■ **Assigned task**: I need the lines below from the one with "- Free energy: -1059.7520" down to the one with "- Spin: collinear" reproduced exactly, both ends included, and nothing else.

'''
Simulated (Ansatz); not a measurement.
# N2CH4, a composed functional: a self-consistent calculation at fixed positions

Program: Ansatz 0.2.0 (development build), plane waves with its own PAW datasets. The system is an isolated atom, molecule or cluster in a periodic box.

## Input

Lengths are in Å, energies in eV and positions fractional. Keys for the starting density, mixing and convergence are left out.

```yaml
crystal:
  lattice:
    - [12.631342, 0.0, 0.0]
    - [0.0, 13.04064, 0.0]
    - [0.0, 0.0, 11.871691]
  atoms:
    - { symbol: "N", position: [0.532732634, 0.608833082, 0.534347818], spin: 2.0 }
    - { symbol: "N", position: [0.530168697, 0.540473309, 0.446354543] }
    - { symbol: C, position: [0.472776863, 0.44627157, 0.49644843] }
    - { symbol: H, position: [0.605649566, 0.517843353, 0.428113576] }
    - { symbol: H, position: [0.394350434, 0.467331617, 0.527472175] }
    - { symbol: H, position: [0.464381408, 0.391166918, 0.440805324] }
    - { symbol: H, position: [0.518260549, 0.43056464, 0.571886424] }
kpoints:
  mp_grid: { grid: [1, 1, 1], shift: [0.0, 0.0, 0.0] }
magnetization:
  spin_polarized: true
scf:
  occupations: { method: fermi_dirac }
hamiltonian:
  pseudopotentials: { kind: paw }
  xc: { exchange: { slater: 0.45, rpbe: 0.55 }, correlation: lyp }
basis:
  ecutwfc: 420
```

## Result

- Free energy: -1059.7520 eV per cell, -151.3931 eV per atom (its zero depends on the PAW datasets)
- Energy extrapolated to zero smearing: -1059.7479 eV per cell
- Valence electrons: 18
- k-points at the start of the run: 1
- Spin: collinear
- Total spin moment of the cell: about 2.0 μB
'''

■ **Exercise answer**:
- Free energy: -1059.7520 eV per cell, -151.3931 eV per atom (its zero depends on the PAW datasets)
- Energy extrapolated to zero smearing: -1059.7479 eV per cell
- Valence electrons: 18
- k-points at the start of the run: 1
- Spin: collinear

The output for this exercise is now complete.